■ **TASK ITEM**: Go to the line holding "Cutoff: 600 eV" in the entries below and write out exactly every line down to and including the line holding "change on relaxing?".

■ **LISTED RECORDS**:
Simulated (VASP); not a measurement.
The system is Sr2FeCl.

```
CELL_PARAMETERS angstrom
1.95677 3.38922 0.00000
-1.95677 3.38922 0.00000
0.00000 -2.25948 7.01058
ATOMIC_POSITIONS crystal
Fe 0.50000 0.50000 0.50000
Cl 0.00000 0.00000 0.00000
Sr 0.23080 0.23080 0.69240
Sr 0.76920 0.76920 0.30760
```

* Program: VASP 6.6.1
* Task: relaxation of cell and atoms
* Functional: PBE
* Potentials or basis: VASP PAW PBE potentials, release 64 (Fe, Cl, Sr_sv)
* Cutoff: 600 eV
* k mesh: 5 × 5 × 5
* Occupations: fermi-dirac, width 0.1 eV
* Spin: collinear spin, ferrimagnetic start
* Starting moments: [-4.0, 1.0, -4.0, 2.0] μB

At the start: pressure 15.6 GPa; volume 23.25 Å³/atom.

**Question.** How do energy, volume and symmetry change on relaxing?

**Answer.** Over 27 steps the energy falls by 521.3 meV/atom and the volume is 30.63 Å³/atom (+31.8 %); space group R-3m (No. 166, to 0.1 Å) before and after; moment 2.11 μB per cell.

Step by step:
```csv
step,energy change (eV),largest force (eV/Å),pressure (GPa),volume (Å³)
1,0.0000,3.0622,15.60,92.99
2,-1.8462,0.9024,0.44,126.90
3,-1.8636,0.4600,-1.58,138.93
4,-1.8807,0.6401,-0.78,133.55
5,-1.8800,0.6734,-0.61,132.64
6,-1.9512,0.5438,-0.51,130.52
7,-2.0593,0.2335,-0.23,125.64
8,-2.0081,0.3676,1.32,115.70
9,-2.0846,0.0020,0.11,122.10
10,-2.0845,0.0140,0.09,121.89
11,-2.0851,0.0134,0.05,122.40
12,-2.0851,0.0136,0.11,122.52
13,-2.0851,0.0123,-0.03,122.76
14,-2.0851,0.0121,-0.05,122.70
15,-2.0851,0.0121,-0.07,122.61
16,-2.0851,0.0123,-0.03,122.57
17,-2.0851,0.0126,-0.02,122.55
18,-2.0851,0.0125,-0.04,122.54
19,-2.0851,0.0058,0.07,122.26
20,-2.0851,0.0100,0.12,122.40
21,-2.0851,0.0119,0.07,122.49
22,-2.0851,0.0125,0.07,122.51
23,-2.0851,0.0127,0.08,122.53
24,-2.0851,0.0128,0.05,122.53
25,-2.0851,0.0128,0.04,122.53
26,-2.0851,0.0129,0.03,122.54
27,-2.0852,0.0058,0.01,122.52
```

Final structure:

■ **TASK RESPONSE**:
* Cutoff: 600 eV
* k mesh: 5 × 5 × 5
* Occupations: fermi-dirac, width 0.1 eV
* Spin: collinear spin, ferrimagnetic start
* Starting moments: [-4.0, 1.0, -4.0, 2.0] μB

At the start: pressure 15.6 GPa; volume 23.25 Å³/atom.

**Question.** How do energy, volume and symmetry change on relaxing?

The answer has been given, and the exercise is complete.